^^^^^^^^^^^^^^^^
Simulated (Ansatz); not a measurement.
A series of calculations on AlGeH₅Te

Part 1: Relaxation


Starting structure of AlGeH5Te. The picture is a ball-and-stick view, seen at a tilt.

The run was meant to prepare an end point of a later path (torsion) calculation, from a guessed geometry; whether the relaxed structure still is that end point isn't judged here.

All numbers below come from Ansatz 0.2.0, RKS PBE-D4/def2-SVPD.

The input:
^^^^^^^^^^^^^^^^

● Assigned task
Write out every record exactly as it appears above.

● Task output
Simulated (Ansatz); not a measurement.
A series of calculations on AlGeH₅Te

Part 1: Relaxation


Starting structure of AlGeH5Te. The picture is a ball-and-stick view, seen at a tilt.

The run was meant to prepare an end point of a later path (torsion) calculation, from a guessed geometry; whether the relaxed structure still is that end point isn't judged here.

All numbers below come from Ansatz 0.2.0, RKS PBE-D4/def2-SVPD.

The input:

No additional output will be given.